● **WORK INSTRUCTION**
Transcribe the records below exactly, from their first line through the line containing "no spin polarisation". Omit every line after it.

[GIVEN RECORDS Boundary: Start]

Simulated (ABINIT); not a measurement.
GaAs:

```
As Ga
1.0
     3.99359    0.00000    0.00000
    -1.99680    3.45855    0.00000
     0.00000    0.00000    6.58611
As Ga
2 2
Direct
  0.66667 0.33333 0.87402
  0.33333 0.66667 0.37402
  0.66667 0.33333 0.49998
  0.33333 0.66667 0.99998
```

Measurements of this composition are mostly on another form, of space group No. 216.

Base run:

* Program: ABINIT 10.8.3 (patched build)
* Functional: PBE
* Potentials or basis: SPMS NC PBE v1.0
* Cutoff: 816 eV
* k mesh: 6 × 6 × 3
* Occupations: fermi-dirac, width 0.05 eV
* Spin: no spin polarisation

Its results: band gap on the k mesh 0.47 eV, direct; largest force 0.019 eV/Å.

[GIVEN RECORDS Boundary: End]

● **EXERCISE RESULT**
Simulated (ABINIT); not a measurement.
GaAs:

```
As Ga
1.0
     3.99359    0.00000    0.00000
    -1.99680    3.45855    0.00000
     0.00000    0.00000    6.58611
As Ga
2 2
Direct
  0.66667 0.33333 0.87402
  0.33333 0.66667 0.37402
  0.66667 0.33333 0.49998
  0.33333 0.66667 0.99998
```

Measurements of this composition are mostly on another form, of space group No. 216.

Base run:

* Program: ABINIT 10.8.3 (patched build)
* Functional: PBE
* Potentials or basis: SPMS NC PBE v1.0
* Cutoff: 816 eV
* k mesh: 6 × 6 × 3
* Occupations: fermi-dirac, width 0.05 eV
* Spin: no spin polarisation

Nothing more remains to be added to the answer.